Data for analysis ::
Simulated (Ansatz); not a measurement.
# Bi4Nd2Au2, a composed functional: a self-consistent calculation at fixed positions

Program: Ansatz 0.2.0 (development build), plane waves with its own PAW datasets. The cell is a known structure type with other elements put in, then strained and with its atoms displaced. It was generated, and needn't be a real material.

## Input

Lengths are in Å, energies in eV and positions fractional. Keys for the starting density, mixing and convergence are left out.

Work task ::
Write out exactly the lines from the start of the material through the line with "# Bi4Nd2Au2, a". No other output is expected.

Task output ::
Simulated (Ansatz); not a measurement.
# Bi4Nd2Au2, a composed functional: a self-consistent calculation at fixed positions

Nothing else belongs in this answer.